Record extracts —
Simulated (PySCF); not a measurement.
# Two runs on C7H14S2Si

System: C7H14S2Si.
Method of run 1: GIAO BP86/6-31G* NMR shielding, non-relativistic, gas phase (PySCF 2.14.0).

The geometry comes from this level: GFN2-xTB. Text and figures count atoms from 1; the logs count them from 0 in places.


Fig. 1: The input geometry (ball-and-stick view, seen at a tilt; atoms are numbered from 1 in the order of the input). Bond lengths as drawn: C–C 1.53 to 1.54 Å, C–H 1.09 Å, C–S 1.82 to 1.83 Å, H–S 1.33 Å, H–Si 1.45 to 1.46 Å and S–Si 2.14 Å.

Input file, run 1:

Required action —
For this exercise, restate each of the entries without any deviation.

Response —
Simulated (PySCF); not a measurement.
# Two runs on C7H14S2Si

System: C7H14S2Si.
Method of run 1: GIAO BP86/6-31G* NMR shielding, non-relativistic, gas phase (PySCF 2.14.0).

The geometry comes from this level: GFN2-xTB. Text and figures count atoms from 1; the logs count them from 0 in places.


Fig. 1: The input geometry (ball-and-stick view, seen at a tilt; atoms are numbered from 1 in the order of the input). Bond lengths as drawn: C–C 1.53 to 1.54 Å, C–H 1.09 Å, C–S 1.82 to 1.83 Å, H–S 1.33 Å, H–Si 1.45 to 1.46 Å and S–Si 2.14 Å.

Input file, run 1:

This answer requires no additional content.